* Work order:
Nothing in the listing below should be skipped, so transcribe it all exactly.

* Raw data:
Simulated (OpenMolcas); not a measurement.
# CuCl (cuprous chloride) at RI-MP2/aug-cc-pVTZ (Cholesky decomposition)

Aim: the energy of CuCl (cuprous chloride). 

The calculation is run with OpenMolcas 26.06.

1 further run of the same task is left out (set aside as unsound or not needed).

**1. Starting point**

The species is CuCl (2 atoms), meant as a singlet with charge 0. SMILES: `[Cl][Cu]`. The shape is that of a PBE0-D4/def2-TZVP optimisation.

* Written solution:
Simulated (OpenMolcas); not a measurement.
# CuCl (cuprous chloride) at RI-MP2/aug-cc-pVTZ (Cholesky decomposition)

Aim: the energy of CuCl (cuprous chloride). 

The calculation is run with OpenMolcas 26.06.

1 further run of the same task is left out (set aside as unsound or not needed).

**1. Starting point**

The species is CuCl (2 atoms), meant as a singlet with charge 0. SMILES: `[Cl][Cu]`. The shape is that of a PBE0-D4/def2-TZVP optimisation.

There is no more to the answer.